▶ [Extracted information]
╔══

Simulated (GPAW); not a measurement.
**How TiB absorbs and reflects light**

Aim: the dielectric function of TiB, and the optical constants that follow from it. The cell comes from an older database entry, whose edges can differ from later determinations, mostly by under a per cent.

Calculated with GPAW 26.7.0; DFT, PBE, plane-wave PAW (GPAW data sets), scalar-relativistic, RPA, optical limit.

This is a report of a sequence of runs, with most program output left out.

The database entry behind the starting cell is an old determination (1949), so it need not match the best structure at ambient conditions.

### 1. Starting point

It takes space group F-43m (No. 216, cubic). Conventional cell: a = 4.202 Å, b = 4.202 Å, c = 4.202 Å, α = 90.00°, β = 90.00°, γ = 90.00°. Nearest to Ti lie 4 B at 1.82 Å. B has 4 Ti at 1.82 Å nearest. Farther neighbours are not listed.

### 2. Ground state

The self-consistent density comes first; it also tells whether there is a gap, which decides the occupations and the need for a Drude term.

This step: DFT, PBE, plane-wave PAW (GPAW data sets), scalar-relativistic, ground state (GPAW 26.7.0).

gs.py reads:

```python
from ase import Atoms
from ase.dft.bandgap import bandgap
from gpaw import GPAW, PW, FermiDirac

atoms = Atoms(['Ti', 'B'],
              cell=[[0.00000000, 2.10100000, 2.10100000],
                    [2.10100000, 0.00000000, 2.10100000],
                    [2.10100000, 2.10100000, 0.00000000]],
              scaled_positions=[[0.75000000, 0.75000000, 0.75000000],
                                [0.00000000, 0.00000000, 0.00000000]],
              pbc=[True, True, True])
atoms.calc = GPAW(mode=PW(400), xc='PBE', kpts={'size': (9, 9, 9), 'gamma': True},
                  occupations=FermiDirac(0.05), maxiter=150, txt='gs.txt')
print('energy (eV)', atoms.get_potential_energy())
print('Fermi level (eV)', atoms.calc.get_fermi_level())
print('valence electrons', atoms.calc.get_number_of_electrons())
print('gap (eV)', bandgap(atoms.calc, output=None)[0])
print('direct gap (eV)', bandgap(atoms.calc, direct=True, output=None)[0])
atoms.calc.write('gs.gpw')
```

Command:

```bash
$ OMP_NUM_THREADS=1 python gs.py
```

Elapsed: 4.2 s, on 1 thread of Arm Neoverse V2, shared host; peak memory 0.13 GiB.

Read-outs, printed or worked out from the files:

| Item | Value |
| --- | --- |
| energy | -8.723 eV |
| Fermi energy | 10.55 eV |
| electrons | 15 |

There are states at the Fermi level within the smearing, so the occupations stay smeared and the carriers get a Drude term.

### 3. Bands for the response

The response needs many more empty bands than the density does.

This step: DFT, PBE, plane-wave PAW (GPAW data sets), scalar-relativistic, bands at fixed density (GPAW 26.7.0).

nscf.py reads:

╚══

▶ [Exercise]
Transcribe the records from their first line. Stop after the line with "Aim: the dielectric", including it.

▶ [Response box]
Simulated (GPAW); not a measurement.
**How TiB absorbs and reflects light**

Aim: the dielectric function of TiB, and the optical constants that follow from it. The cell comes from an older database entry, whose edges can differ from later determinations, mostly by under a per cent.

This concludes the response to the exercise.